______________________________

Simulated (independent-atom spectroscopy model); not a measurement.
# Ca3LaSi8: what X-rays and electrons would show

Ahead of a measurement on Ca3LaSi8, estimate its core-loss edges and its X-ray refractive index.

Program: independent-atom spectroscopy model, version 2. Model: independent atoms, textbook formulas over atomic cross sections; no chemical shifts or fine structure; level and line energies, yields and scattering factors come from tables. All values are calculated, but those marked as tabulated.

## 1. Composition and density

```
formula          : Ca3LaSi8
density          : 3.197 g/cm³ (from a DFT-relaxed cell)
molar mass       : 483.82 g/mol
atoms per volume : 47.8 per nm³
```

______________________________

When the material above is given again, every line must match it exactly.

Simulated (independent-atom spectroscopy model); not a measurement.
# Ca3LaSi8: what X-rays and electrons would show

Ahead of a measurement on Ca3LaSi8, estimate its core-loss edges and its X-ray refractive index.

Program: independent-atom spectroscopy model, version 2. Model: independent atoms, textbook formulas over atomic cross sections; no chemical shifts or fine structure; level and line energies, yields and scattering factors come from tables. All values are calculated, but those marked as tabulated.

## 1. Composition and density

```
formula          : Ca3LaSi8
density          : 3.197 g/cm³ (from a DFT-relaxed cell)
molar mass       : 483.82 g/mol
atoms per volume : 47.8 per nm³
```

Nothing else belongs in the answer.